> **Supplied data**:
⁂
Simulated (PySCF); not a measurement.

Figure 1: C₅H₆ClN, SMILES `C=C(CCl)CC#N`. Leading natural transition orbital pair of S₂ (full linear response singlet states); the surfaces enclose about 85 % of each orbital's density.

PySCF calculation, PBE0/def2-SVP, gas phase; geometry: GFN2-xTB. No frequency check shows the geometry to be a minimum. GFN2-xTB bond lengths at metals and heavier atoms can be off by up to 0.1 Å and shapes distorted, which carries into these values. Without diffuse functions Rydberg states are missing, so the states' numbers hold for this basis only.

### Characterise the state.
⁂

> **Work instruction**:
Only the lines above starting at the line that holds "Figure 1: C₅H₆ClN, SMILES" and ending at the line that holds "PySCF calculation, PBE0/def2-SVP, gas" are to be repeated, exactly and in full.

> **Exercise result**:
Figure 1: C₅H₆ClN, SMILES `C=C(CCl)CC#N`. Leading natural transition orbital pair of S₂ (full linear response singlet states); the surfaces enclose about 85 % of each orbital's density.

PySCF calculation, PBE0/def2-SVP, gas phase; geometry: GFN2-xTB. No frequency check shows the geometry to be a minimum. GFN2-xTB bond lengths at metals and heavier atoms can be off by up to 0.1 Å and shapes distorted, which carries into these values. Without diffuse functions Rydberg states are missing, so the states' numbers hold for this basis only.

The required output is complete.